§ Work task
The output should match the data below line for line.

──────── Data for review ────────

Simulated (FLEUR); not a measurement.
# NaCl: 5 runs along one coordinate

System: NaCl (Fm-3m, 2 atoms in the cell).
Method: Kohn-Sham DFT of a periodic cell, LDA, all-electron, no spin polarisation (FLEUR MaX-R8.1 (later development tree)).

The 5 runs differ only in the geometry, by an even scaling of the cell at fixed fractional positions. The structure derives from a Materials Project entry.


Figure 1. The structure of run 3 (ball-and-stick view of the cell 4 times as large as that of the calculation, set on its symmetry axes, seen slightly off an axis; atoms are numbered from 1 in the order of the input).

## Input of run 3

────────

§ Exercise response
Simulated (FLEUR); not a measurement.
# NaCl: 5 runs along one coordinate

System: NaCl (Fm-3m, 2 atoms in the cell).
Method: Kohn-Sham DFT of a periodic cell, LDA, all-electron, no spin polarisation (FLEUR MaX-R8.1 (later development tree)).

The 5 runs differ only in the geometry, by an even scaling of the cell at fixed fractional positions. The structure derives from a Materials Project entry.


Figure 1. The structure of run 3 (ball-and-stick view of the cell 4 times as large as that of the calculation, set on its symmetry axes, seen slightly off an axis; atoms are numbered from 1 in the order of the input).

## Input of run 3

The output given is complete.